• Dataset
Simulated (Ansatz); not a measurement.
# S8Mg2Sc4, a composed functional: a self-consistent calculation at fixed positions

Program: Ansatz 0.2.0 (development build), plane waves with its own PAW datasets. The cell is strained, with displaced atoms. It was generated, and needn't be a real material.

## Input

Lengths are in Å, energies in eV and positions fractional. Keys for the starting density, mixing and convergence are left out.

• Action item
Your reply must be a faithful copy of each entry above.

• Written answer
Simulated (Ansatz); not a measurement.
# S8Mg2Sc4, a composed functional: a self-consistent calculation at fixed positions

Program: Ansatz 0.2.0 (development build), plane waves with its own PAW datasets. The cell is strained, with displaced atoms. It was generated, and needn't be a real material.

## Input

Lengths are in Å, energies in eV and positions fractional. Keys for the starting density, mixing and convergence are left out.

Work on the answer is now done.